DATA PROVIDED:
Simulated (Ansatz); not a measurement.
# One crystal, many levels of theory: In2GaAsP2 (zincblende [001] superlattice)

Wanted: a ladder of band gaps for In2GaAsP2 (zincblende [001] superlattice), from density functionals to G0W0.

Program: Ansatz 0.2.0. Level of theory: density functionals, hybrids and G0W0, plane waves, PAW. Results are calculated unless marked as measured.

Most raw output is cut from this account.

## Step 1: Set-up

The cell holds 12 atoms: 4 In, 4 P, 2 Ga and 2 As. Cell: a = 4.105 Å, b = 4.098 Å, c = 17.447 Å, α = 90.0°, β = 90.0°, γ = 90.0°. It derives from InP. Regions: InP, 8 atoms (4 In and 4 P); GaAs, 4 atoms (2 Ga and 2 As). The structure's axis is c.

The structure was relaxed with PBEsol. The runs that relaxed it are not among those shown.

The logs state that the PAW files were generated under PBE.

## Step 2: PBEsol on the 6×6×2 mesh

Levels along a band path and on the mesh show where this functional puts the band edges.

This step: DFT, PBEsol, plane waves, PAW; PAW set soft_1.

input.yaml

ACTION ITEM:
Look above for the line holding "## Step 1: Set-up", then set down exactly that line and every line after it up to and including the line holding "This step: DFT, PBEsol, plane", with nothing else.

ANSWER SECTION:
## Step 1: Set-up

The cell holds 12 atoms: 4 In, 4 P, 2 Ga and 2 As. Cell: a = 4.105 Å, b = 4.098 Å, c = 17.447 Å, α = 90.0°, β = 90.0°, γ = 90.0°. It derives from InP. Regions: InP, 8 atoms (4 In and 4 P); GaAs, 4 atoms (2 Ga and 2 As). The structure's axis is c.

The structure was relaxed with PBEsol. The runs that relaxed it are not among those shown.

The logs state that the PAW files were generated under PBE.

## Step 2: PBEsol on the 6×6×2 mesh

Levels along a band path and on the mesh show where this functional puts the band edges.

This step: DFT, PBEsol, plane waves, PAW; PAW set soft_1.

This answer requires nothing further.